Content starts

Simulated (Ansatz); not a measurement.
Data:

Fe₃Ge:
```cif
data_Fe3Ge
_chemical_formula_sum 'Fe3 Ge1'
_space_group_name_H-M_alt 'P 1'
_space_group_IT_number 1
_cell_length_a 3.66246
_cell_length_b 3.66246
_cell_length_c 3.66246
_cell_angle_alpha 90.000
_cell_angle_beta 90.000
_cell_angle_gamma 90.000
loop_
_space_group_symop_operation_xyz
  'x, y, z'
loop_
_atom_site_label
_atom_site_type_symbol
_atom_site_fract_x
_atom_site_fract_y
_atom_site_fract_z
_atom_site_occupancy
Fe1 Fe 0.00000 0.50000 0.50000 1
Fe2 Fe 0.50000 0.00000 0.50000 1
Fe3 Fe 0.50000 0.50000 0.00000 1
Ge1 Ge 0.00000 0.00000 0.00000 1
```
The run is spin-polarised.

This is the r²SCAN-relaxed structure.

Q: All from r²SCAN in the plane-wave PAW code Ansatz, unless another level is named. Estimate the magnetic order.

Content ends

**Exercise:** Output the first line of the entries above and every line after it, exactly as written, ending with the line that contains "This is the r²SCAN-relaxed structure.".

**Exercise output:**
Simulated (Ansatz); not a measurement.
Data:

Fe₃Ge:
```cif
data_Fe3Ge
_chemical_formula_sum 'Fe3 Ge1'
_space_group_name_H-M_alt 'P 1'
_space_group_IT_number 1
_cell_length_a 3.66246
_cell_length_b 3.66246
_cell_length_c 3.66246
_cell_angle_alpha 90.000
_cell_angle_beta 90.000
_cell_angle_gamma 90.000
loop_
_space_group_symop_operation_xyz
  'x, y, z'
loop_
_atom_site_label
_atom_site_type_symbol
_atom_site_fract_x
_atom_site_fract_y
_atom_site_fract_z
_atom_site_occupancy
Fe1 Fe 0.00000 0.50000 0.50000 1
Fe2 Fe 0.50000 0.00000 0.50000 1
Fe3 Fe 0.50000 0.50000 0.00000 1
Ge1 Ge 0.00000 0.00000 0.00000 1
```
The run is spin-polarised.

This is the r²SCAN-relaxed structure.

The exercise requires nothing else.